[PROVIDED MATERIAL Boundary: Start]

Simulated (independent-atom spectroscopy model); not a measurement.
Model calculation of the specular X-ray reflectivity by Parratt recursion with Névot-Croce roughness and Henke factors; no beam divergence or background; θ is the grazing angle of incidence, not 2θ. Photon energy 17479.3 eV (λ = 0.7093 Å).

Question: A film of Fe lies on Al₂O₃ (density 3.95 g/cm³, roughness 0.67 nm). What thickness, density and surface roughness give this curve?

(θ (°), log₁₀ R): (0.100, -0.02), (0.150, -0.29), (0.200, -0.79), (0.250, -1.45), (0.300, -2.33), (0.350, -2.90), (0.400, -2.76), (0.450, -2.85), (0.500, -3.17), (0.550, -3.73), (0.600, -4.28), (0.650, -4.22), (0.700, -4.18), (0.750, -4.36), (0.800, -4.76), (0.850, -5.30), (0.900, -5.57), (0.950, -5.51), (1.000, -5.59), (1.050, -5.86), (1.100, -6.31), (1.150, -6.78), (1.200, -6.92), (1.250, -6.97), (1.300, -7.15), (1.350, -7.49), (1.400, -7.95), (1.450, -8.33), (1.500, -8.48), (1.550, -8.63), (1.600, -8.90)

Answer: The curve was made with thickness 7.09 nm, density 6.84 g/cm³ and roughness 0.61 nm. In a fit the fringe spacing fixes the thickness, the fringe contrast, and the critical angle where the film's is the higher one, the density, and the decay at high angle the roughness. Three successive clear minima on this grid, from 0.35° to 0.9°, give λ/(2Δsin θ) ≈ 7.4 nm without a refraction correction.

[PROVIDED MATERIAL Boundary: End]

Beginning at the first line of the records, retype exactly every line up to and including the one with "Question: A film".

* _SOLUTION_
Simulated (independent-atom spectroscopy model); not a measurement.
Model calculation of the specular X-ray reflectivity by Parratt recursion with Névot-Croce roughness and Henke factors; no beam divergence or background; θ is the grazing angle of incidence, not 2θ. Photon energy 17479.3 eV (λ = 0.7093 Å).

Question: A film of Fe lies on Al₂O₃ (density 3.95 g/cm³, roughness 0.67 nm). What thickness, density and surface roughness give this curve?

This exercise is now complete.